——

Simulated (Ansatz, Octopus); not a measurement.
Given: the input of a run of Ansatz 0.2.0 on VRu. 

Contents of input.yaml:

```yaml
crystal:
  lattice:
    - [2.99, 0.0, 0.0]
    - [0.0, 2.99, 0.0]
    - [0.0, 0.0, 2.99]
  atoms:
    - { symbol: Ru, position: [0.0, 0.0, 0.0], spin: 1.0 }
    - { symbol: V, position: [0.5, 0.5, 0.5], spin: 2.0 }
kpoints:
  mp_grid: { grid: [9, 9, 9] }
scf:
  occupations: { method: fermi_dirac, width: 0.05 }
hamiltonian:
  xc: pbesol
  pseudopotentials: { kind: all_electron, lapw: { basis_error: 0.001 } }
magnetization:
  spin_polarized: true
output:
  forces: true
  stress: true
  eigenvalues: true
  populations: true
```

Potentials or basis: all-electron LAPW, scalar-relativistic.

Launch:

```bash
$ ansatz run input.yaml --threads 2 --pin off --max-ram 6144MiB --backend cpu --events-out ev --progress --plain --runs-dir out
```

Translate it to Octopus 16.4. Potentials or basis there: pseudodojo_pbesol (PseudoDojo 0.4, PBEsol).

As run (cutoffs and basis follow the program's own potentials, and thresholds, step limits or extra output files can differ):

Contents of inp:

——

Reproduce exactly, and only, the lines from the start of the entries through the one that contains "As run (cutoffs".

## Answer space
Simulated (Ansatz, Octopus); not a measurement.
Given: the input of a run of Ansatz 0.2.0 on VRu. 

Contents of input.yaml:

```yaml
crystal:
  lattice:
    - [2.99, 0.0, 0.0]
    - [0.0, 2.99, 0.0]
    - [0.0, 0.0, 2.99]
  atoms:
    - { symbol: Ru, position: [0.0, 0.0, 0.0], spin: 1.0 }
    - { symbol: V, position: [0.5, 0.5, 0.5], spin: 2.0 }
kpoints:
  mp_grid: { grid: [9, 9, 9] }
scf:
  occupations: { method: fermi_dirac, width: 0.05 }
hamiltonian:
  xc: pbesol
  pseudopotentials: { kind: all_electron, lapw: { basis_error: 0.001 } }
magnetization:
  spin_polarized: true
output:
  forces: true
  stress: true
  eigenvalues: true
  populations: true
```

Potentials or basis: all-electron LAPW, scalar-relativistic.

Launch:

```bash
$ ansatz run input.yaml --threads 2 --pin off --max-ram 6144MiB --backend cpu --events-out ev --progress --plain --runs-dir out
```

Translate it to Octopus 16.4. Potentials or basis there: pseudodojo_pbesol (PseudoDojo 0.4, PBEsol).

As run (cutoffs and basis follow the program's own potentials, and thresholds, step limits or extra output files can differ):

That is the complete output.